> Activity
Where the line with "Notes on the" appears below, start writing out lines exactly, and finish with the line with "0 meV/atom |", which is included; write out nothing else.

> Provided records
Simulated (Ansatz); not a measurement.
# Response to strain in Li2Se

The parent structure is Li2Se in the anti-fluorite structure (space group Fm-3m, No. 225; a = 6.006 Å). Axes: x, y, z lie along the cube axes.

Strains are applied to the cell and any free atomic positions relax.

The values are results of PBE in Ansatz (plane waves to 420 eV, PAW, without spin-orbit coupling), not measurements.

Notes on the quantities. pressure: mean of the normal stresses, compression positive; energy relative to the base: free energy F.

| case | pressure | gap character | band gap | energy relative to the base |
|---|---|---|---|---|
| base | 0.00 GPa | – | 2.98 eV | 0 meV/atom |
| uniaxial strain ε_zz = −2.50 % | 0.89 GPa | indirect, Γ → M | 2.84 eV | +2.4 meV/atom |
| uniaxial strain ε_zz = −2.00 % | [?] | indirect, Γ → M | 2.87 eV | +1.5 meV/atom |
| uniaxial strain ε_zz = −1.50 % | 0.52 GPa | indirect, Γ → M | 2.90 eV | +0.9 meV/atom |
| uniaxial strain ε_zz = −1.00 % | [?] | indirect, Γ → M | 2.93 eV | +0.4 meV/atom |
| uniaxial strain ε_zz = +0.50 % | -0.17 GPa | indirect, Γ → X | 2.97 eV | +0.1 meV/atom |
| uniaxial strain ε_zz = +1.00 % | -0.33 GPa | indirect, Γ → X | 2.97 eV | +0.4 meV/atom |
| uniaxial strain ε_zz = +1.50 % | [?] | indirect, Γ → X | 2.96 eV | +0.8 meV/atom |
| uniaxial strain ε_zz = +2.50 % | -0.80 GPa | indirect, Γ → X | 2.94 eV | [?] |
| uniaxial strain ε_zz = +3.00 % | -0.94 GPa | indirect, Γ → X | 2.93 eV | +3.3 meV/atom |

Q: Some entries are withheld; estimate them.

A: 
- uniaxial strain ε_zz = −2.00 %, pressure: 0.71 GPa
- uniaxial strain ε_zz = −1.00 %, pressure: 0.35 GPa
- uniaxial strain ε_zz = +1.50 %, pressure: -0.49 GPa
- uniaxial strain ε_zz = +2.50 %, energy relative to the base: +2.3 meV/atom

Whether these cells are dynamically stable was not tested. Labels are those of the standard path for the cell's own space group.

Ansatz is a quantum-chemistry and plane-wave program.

> Exercise answer
Notes on the quantities. pressure: mean of the normal stresses, compression positive; energy relative to the base: free energy F.

| case | pressure | gap character | band gap | energy relative to the base |
|---|---|---|---|---|
| base | 0.00 GPa | – | 2.98 eV | 0 meV/atom |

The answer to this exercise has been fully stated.